Assigned task: The reply should consist of the entire listing, word for word.

Given records:
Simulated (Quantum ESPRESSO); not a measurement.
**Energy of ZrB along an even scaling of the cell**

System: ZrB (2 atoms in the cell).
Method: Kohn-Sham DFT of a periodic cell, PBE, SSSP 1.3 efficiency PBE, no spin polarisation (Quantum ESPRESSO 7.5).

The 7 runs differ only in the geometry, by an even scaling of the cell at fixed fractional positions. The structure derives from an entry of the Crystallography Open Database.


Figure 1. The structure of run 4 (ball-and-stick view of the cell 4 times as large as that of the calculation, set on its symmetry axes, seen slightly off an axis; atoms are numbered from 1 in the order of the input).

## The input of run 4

Expected answer:
Simulated (Quantum ESPRESSO); not a measurement.
**Energy of ZrB along an even scaling of the cell**

System: ZrB (2 atoms in the cell).
Method: Kohn-Sham DFT of a periodic cell, PBE, SSSP 1.3 efficiency PBE, no spin polarisation (Quantum ESPRESSO 7.5).

The 7 runs differ only in the geometry, by an even scaling of the cell at fixed fractional positions. The structure derives from an entry of the Crystallography Open Database.


Figure 1. The structure of run 4 (ball-and-stick view of the cell 4 times as large as that of the calculation, set on its symmetry axes, seen slightly off an axis; atoms are numbered from 1 in the order of the input).

## The input of run 4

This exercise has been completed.